══ Data
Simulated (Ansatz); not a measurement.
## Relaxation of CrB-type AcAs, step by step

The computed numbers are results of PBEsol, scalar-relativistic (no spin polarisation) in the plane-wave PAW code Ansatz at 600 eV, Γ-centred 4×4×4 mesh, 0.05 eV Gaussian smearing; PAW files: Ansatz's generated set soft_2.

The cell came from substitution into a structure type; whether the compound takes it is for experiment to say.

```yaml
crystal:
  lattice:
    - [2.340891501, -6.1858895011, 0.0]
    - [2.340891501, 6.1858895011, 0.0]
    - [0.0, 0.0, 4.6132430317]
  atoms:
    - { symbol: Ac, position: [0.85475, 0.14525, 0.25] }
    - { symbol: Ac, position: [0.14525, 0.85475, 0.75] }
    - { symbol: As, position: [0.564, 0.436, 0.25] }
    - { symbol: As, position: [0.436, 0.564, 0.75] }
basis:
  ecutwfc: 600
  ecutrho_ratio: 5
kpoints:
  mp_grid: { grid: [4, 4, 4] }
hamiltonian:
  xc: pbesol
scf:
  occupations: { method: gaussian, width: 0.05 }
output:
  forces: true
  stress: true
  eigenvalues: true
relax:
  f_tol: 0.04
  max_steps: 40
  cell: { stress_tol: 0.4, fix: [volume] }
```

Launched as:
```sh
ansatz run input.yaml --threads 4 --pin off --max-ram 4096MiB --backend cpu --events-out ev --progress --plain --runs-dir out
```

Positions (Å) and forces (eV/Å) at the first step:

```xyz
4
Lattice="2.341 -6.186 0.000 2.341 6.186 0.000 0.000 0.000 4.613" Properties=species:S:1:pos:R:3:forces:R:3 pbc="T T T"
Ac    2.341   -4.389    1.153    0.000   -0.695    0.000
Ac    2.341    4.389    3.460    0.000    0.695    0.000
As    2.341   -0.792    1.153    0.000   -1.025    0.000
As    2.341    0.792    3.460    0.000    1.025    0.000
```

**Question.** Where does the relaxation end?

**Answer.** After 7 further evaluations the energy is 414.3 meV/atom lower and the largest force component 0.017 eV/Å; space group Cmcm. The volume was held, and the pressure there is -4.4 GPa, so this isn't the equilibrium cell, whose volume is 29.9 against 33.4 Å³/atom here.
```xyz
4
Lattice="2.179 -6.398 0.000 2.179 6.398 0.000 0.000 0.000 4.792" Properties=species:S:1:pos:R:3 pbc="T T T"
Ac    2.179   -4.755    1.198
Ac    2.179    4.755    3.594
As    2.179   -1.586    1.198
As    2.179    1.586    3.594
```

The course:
════

(Required action) Please return exactly the lines from the first line of the material through the one with "The computed numbers", and no lines after it.

(Exercise answer)
Simulated (Ansatz); not a measurement.
## Relaxation of CrB-type AcAs, step by step

The computed numbers are results of PBEsol, scalar-relativistic (no spin polarisation) in the plane-wave PAW code Ansatz at 600 eV, Γ-centred 4×4×4 mesh, 0.05 eV Gaussian smearing; PAW files: Ansatz's generated set soft_2.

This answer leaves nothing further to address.